Requirement: Line by line, copy the material below exactly as given.

BEGIN Data extracts
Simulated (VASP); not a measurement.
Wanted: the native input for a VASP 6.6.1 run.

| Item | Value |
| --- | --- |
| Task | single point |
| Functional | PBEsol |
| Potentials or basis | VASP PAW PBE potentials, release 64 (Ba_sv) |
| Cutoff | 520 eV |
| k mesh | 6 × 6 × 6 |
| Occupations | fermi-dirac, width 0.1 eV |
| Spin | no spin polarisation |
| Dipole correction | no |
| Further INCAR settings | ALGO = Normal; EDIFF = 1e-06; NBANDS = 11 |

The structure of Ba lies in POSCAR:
END Data extracts

Task answer:
Simulated (VASP); not a measurement.
Wanted: the native input for a VASP 6.6.1 run.

| Item | Value |
| --- | --- |
| Task | single point |
| Functional | PBEsol |
| Potentials or basis | VASP PAW PBE potentials, release 64 (Ba_sv) |
| Cutoff | 520 eV |
| k mesh | 6 × 6 × 6 |
| Occupations | fermi-dirac, width 0.1 eV |
| Spin | no spin polarisation |
| Dipole correction | no |
| Further INCAR settings | ALGO = Normal; EDIFF = 1e-06; NBANDS = 11 |

The structure of Ba lies in POSCAR:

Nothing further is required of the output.